| Work item |
The answer should be an exact repeat of the stretch of material below from the line containing "Result: Over 5" through the line containing "-0.12 | 97.07 |".

Data Block Start

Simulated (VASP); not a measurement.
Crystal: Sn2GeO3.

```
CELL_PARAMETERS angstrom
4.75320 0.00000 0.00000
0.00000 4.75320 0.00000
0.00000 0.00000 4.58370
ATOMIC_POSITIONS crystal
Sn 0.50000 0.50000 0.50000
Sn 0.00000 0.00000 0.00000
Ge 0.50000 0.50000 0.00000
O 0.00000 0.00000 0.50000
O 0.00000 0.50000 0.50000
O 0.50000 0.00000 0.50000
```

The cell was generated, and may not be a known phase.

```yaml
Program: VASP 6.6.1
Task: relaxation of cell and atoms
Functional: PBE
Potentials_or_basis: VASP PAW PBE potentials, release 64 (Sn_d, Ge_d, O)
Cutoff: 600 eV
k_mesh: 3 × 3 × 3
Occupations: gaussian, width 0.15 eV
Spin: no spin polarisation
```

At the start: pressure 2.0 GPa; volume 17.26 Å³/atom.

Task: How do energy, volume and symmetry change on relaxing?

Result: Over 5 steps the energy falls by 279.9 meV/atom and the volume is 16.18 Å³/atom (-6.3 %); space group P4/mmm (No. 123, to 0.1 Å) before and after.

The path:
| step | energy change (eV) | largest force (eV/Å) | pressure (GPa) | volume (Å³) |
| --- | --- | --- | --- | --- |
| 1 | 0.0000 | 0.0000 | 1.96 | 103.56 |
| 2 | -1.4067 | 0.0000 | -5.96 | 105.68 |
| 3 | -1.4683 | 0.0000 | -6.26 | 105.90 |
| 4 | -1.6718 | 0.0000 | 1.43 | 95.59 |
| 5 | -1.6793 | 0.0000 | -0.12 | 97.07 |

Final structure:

Data Block End

| Response box |
Result: Over 5 steps the energy falls by 279.9 meV/atom and the volume is 16.18 Å³/atom (-6.3 %); space group P4/mmm (No. 123, to 0.1 Å) before and after.

The path:
| step | energy change (eV) | largest force (eV/Å) | pressure (GPa) | volume (Å³) |
| --- | --- | --- | --- | --- |
| 1 | 0.0000 | 0.0000 | 1.96 | 103.56 |
| 2 | -1.4067 | 0.0000 | -5.96 | 105.68 |
| 3 | -1.4683 | 0.0000 | -6.26 | 105.90 |
| 4 | -1.6718 | 0.0000 | 1.43 | 95.59 |
| 5 | -1.6793 | 0.0000 | -0.12 | 97.07 |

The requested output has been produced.